• _Excerpted records_

--- START ---

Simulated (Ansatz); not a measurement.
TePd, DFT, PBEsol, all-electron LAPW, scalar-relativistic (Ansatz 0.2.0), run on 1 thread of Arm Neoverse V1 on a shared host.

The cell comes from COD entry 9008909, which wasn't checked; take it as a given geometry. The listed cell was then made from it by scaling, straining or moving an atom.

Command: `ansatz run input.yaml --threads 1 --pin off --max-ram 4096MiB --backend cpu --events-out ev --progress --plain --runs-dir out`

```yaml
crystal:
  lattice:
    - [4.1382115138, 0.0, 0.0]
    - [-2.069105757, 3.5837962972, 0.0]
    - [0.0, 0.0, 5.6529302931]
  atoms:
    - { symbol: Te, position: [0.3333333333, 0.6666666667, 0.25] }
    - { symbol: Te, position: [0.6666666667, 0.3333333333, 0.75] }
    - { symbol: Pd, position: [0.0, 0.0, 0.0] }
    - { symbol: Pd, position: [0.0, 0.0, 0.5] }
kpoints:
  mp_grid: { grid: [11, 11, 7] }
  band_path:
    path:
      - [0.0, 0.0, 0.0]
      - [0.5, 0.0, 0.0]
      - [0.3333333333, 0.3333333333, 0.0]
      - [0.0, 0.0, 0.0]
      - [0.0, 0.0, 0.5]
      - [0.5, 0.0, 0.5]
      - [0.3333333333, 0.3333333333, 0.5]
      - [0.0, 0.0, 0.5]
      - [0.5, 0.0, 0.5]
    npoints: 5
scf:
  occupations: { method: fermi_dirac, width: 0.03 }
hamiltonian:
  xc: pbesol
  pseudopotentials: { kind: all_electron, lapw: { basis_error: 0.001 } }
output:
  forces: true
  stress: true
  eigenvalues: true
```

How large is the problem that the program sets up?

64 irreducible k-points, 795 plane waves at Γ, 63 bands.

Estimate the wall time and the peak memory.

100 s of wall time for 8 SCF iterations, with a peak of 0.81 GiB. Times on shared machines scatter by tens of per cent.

--- END ---

• _Work task_
Each line from the top of the records down to the one with "The cell comes" must be retyped exactly; include both ends and nothing else.

• _Written solution_
Simulated (Ansatz); not a measurement.
TePd, DFT, PBEsol, all-electron LAPW, scalar-relativistic (Ansatz 0.2.0), run on 1 thread of Arm Neoverse V1 on a shared host.

The cell comes from COD entry 9008909, which wasn't checked; take it as a given geometry. The listed cell was then made from it by scaling, straining or moving an atom.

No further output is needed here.